▶ _Dataset_:
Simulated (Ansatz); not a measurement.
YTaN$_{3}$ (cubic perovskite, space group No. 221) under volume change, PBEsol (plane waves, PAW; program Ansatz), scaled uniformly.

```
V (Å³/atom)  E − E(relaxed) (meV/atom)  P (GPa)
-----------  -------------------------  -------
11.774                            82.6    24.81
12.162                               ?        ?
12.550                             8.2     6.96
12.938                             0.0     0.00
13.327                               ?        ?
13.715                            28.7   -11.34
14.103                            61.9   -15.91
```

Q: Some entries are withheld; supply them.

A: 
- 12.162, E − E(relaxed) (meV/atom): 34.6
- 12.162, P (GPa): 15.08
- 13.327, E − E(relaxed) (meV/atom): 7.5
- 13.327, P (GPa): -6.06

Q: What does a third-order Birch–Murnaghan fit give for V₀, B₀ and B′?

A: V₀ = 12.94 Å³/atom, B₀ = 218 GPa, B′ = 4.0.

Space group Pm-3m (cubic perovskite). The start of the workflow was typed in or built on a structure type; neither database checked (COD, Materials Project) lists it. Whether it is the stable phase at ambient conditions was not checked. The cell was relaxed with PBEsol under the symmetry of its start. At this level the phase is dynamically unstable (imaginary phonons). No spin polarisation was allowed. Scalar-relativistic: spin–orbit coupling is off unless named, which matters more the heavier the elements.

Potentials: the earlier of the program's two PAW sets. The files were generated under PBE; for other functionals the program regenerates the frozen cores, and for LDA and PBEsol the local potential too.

▶ _Work task_: Please set down each of the entries above exactly as given.

▶ _Reply_:
Simulated (Ansatz); not a measurement.
YTaN$_{3}$ (cubic perovskite, space group No. 221) under volume change, PBEsol (plane waves, PAW; program Ansatz), scaled uniformly.

```
V (Å³/atom)  E − E(relaxed) (meV/atom)  P (GPa)
-----------  -------------------------  -------
11.774                            82.6    24.81
12.162                               ?        ?
12.550                             8.2     6.96
12.938                             0.0     0.00
13.327                               ?        ?
13.715                            28.7   -11.34
14.103                            61.9   -15.91
```

Q: Some entries are withheld; supply them.

A: 
- 12.162, E − E(relaxed) (meV/atom): 34.6
- 12.162, P (GPa): 15.08
- 13.327, E − E(relaxed) (meV/atom): 7.5
- 13.327, P (GPa): -6.06

Q: What does a third-order Birch–Murnaghan fit give for V₀, B₀ and B′?

A: V₀ = 12.94 Å³/atom, B₀ = 218 GPa, B′ = 4.0.

Space group Pm-3m (cubic perovskite). The start of the workflow was typed in or built on a structure type; neither database checked (COD, Materials Project) lists it. Whether it is the stable phase at ambient conditions was not checked. The cell was relaxed with PBEsol under the symmetry of its start. At this level the phase is dynamically unstable (imaginary phonons). No spin polarisation was allowed. Scalar-relativistic: spin–orbit coupling is off unless named, which matters more the heavier the elements.

Potentials: the earlier of the program's two PAW sets. The files were generated under PBE; for other functionals the program regenerates the frozen cores, and for LDA and PBEsol the local potential too.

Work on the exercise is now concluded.